[[ Extracted material open ]]
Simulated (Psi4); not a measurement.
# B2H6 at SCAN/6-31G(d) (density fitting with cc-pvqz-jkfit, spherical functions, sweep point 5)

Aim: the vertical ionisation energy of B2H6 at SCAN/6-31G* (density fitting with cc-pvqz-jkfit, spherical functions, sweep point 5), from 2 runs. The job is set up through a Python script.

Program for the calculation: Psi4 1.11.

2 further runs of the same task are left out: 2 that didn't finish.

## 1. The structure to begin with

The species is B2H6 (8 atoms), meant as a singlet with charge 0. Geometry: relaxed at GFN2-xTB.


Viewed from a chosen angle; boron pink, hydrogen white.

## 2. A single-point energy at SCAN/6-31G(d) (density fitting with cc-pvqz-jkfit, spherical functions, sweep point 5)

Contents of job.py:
[[ Extracted material closed ]]

Assignment =
Produce a word-for-word restatement of all the records.

Your solution =
Simulated (Psi4); not a measurement.
# B2H6 at SCAN/6-31G(d) (density fitting with cc-pvqz-jkfit, spherical functions, sweep point 5)

Aim: the vertical ionisation energy of B2H6 at SCAN/6-31G* (density fitting with cc-pvqz-jkfit, spherical functions, sweep point 5), from 2 runs. The job is set up through a Python script.

Program for the calculation: Psi4 1.11.

2 further runs of the same task are left out: 2 that didn't finish.

## 1. The structure to begin with

The species is B2H6 (8 atoms), meant as a singlet with charge 0. Geometry: relaxed at GFN2-xTB.


Viewed from a chosen angle; boron pink, hydrogen white.

## 2. A single-point energy at SCAN/6-31G(d) (density fitting with cc-pvqz-jkfit, spherical functions, sweep point 5)

Contents of job.py:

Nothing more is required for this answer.